Work task –
Output each line of the data word for word, from the first through the line that holds "### 1 The cell of the first run", and leave off whatever follows.

>>>>
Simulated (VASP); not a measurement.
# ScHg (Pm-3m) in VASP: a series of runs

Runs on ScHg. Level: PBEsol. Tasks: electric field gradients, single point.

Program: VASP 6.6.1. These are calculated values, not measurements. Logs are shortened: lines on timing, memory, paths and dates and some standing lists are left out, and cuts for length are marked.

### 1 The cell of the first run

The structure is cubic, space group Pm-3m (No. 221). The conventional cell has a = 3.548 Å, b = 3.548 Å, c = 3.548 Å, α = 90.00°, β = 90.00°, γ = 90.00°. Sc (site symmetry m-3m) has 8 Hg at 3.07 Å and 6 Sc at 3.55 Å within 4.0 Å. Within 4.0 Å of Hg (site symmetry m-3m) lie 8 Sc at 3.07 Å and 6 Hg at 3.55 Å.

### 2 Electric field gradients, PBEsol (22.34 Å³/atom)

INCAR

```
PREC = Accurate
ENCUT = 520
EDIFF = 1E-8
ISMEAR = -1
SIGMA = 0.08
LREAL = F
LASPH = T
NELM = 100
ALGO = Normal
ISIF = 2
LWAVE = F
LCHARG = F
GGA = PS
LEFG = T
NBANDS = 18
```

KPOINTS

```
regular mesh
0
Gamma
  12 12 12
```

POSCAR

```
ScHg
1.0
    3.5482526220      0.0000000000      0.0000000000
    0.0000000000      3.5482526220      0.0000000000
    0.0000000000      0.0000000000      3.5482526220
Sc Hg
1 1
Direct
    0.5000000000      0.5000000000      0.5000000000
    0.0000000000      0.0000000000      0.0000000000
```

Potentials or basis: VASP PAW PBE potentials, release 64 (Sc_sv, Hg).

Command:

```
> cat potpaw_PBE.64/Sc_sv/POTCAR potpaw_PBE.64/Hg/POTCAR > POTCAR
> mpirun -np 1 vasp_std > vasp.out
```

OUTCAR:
<<<<

Task solution –
Simulated (VASP); not a measurement.
# ScHg (Pm-3m) in VASP: a series of runs

Runs on ScHg. Level: PBEsol. Tasks: electric field gradients, single point.

Program: VASP 6.6.1. These are calculated values, not measurements. Logs are shortened: lines on timing, memory, paths and dates and some standing lists are left out, and cuts for length are marked.

### 1 The cell of the first run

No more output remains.